> [ACTION ITEM]
Locate the line bearing "# CH3BrF2Ge (SMILES" in the material below, then reproduce it and each following line up to and including the line bearing "The species is".

> [DATASET ENTRIES]

------------------------------------------------

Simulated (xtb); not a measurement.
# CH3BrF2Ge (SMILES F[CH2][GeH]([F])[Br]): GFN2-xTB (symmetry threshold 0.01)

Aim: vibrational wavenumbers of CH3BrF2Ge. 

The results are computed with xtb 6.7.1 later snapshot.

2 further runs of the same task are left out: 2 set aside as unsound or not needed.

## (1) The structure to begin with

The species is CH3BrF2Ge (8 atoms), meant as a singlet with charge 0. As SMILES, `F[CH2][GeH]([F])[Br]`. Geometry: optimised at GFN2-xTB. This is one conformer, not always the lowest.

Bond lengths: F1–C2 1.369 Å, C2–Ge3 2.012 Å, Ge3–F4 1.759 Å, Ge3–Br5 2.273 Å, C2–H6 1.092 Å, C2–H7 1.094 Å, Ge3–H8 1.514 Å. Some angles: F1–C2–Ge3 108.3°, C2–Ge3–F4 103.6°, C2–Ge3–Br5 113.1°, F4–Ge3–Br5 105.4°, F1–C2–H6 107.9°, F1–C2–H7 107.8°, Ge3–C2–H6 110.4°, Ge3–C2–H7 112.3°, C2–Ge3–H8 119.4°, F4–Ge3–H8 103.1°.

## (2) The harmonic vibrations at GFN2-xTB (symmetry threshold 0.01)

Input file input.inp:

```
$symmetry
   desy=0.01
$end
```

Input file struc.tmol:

------------------------------------------------

> [RESULT]
# CH3BrF2Ge (SMILES F[CH2][GeH]([F])[Br]): GFN2-xTB (symmetry threshold 0.01)

Aim: vibrational wavenumbers of CH3BrF2Ge. 

The results are computed with xtb 6.7.1 later snapshot.

2 further runs of the same task are left out: 2 set aside as unsound or not needed.

## (1) The structure to begin with

The species is CH3BrF2Ge (8 atoms), meant as a singlet with charge 0. As SMILES, `F[CH2][GeH]([F])[Br]`. Geometry: optimised at GFN2-xTB. This is one conformer, not always the lowest.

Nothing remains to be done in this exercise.